ACTION ITEM:
Return, unaltered, every line from the beginning of the material below up to and including the one with "The zero of".

THE DATA:
+++

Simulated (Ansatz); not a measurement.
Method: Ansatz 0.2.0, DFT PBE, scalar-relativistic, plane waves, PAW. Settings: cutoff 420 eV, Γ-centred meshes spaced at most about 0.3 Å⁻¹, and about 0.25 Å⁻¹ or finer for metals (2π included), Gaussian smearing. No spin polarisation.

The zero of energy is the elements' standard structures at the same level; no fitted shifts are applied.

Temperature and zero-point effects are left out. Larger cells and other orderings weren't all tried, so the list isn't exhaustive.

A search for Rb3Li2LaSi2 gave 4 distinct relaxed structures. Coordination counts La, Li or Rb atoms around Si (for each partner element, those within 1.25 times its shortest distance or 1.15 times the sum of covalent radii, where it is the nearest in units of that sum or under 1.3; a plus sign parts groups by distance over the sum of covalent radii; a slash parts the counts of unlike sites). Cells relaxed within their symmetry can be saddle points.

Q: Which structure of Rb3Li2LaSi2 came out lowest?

+++

TASK OUTPUT:
Simulated (Ansatz); not a measurement.
Method: Ansatz 0.2.0, DFT PBE, scalar-relativistic, plane waves, PAW. Settings: cutoff 420 eV, Γ-centred meshes spaced at most about 0.3 Å⁻¹, and about 0.25 Å⁻¹ or finer for metals (2π included), Gaussian smearing. No spin polarisation.

The zero of energy is the elements' standard structures at the same level; no fitted shifts are applied.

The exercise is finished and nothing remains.